-------- Record excerpts --------
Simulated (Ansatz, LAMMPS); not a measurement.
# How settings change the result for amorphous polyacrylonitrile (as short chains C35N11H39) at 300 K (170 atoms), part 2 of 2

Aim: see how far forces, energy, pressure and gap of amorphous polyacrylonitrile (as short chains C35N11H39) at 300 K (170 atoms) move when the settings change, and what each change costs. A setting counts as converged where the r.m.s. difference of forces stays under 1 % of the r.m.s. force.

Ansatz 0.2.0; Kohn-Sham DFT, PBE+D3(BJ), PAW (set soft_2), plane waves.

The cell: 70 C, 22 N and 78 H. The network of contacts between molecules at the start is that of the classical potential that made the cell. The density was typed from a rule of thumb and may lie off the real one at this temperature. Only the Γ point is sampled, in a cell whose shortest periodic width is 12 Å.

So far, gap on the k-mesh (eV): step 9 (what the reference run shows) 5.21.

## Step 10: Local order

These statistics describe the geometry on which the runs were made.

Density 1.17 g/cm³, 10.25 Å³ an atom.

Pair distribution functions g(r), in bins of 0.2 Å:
--------

- **Exercise**: Repeat the entries verbatim through the line with "So far, gap".

- **Exercise output**:
Simulated (Ansatz, LAMMPS); not a measurement.
# How settings change the result for amorphous polyacrylonitrile (as short chains C35N11H39) at 300 K (170 atoms), part 2 of 2

Aim: see how far forces, energy, pressure and gap of amorphous polyacrylonitrile (as short chains C35N11H39) at 300 K (170 atoms) move when the settings change, and what each change costs. A setting counts as converged where the r.m.s. difference of forces stays under 1 % of the r.m.s. force.

Ansatz 0.2.0; Kohn-Sham DFT, PBE+D3(BJ), PAW (set soft_2), plane waves.

The cell: 70 C, 22 N and 78 H. The network of contacts between molecules at the start is that of the classical potential that made the cell. The density was typed from a rule of thumb and may lie off the real one at this temperature. Only the Γ point is sampled, in a cell whose shortest periodic width is 12 Å.

So far, gap on the k-mesh (eV): step 9 (what the reference run shows) 5.21.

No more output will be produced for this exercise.